Copy exactly, please, each line of the data below until the line that contains "The electron count" has been copied, beginning at the top.

> Source data:
● ● ●

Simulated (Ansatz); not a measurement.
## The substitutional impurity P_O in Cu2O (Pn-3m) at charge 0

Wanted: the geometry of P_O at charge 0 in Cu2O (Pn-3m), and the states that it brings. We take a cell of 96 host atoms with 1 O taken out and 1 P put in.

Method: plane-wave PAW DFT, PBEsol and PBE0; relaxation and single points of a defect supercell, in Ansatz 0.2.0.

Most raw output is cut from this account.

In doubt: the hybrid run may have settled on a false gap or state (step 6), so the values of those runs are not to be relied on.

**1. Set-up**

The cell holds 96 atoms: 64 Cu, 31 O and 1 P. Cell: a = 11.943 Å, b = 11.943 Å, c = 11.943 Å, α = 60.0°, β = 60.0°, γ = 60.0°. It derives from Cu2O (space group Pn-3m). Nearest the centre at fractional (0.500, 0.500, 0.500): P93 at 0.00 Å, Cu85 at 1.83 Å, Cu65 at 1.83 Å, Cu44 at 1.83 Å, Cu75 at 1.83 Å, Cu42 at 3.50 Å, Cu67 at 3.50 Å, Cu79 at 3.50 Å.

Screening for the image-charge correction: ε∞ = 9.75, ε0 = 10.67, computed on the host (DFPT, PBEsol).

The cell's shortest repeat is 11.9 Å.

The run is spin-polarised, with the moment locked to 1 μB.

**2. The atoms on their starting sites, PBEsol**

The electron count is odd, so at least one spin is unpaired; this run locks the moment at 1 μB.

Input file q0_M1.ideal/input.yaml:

● ● ●

> Your solution:
Simulated (Ansatz); not a measurement.
## The substitutional impurity P_O in Cu2O (Pn-3m) at charge 0

Wanted: the geometry of P_O at charge 0 in Cu2O (Pn-3m), and the states that it brings. We take a cell of 96 host atoms with 1 O taken out and 1 P put in.

Method: plane-wave PAW DFT, PBEsol and PBE0; relaxation and single points of a defect supercell, in Ansatz 0.2.0.

Most raw output is cut from this account.

In doubt: the hybrid run may have settled on a false gap or state (step 6), so the values of those runs are not to be relied on.

**1. Set-up**

The cell holds 96 atoms: 64 Cu, 31 O and 1 P. Cell: a = 11.943 Å, b = 11.943 Å, c = 11.943 Å, α = 60.0°, β = 60.0°, γ = 60.0°. It derives from Cu2O (space group Pn-3m). Nearest the centre at fractional (0.500, 0.500, 0.500): P93 at 0.00 Å, Cu85 at 1.83 Å, Cu65 at 1.83 Å, Cu44 at 1.83 Å, Cu75 at 1.83 Å, Cu42 at 3.50 Å, Cu67 at 3.50 Å, Cu79 at 3.50 Å.

Screening for the image-charge correction: ε∞ = 9.75, ε0 = 10.67, computed on the host (DFPT, PBEsol).

The cell's shortest repeat is 11.9 Å.

The run is spin-polarised, with the moment locked to 1 μB.

**2. The atoms on their starting sites, PBEsol**

The electron count is odd, so at least one spin is unpaired; this run locks the moment at 1 μB.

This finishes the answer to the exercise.